WORK INSTRUCTION: Repeat the whole listing exactly as it appears.

(ENTRIES SHOWN)

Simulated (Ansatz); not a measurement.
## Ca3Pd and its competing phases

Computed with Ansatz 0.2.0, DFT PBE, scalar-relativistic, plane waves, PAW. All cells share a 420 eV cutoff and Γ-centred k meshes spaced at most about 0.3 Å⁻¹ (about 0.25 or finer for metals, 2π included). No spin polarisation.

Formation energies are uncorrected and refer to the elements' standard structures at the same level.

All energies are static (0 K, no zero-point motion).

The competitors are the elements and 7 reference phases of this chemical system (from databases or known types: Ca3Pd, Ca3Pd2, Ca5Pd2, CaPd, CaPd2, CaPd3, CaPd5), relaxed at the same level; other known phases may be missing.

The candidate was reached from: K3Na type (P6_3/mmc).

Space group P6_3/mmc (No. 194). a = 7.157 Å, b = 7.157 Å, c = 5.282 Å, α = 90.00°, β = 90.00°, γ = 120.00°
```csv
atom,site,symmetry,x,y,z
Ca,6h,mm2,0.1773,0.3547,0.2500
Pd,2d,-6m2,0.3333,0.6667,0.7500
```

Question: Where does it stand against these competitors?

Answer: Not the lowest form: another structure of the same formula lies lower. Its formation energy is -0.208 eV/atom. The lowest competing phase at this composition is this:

(End ENTRIES SHOWN)

EXERCISE OUTPUT:
Simulated (Ansatz); not a measurement.
## Ca3Pd and its competing phases

Computed with Ansatz 0.2.0, DFT PBE, scalar-relativistic, plane waves, PAW. All cells share a 420 eV cutoff and Γ-centred k meshes spaced at most about 0.3 Å⁻¹ (about 0.25 or finer for metals, 2π included). No spin polarisation.

Formation energies are uncorrected and refer to the elements' standard structures at the same level.

All energies are static (0 K, no zero-point motion).

The competitors are the elements and 7 reference phases of this chemical system (from databases or known types: Ca3Pd, Ca3Pd2, Ca5Pd2, CaPd, CaPd2, CaPd3, CaPd5), relaxed at the same level; other known phases may be missing.

The candidate was reached from: K3Na type (P6_3/mmc).

Space group P6_3/mmc (No. 194). a = 7.157 Å, b = 7.157 Å, c = 5.282 Å, α = 90.00°, β = 90.00°, γ = 120.00°
```csv
atom,site,symmetry,x,y,z
Ca,6h,mm2,0.1773,0.3547,0.2500
Pd,2d,-6m2,0.3333,0.6667,0.7500
```

Question: Where does it stand against these competitors?

Answer: Not the lowest form: another structure of the same formula lies lower. Its formation energy is -0.208 eV/atom. The lowest competing phase at this composition is this:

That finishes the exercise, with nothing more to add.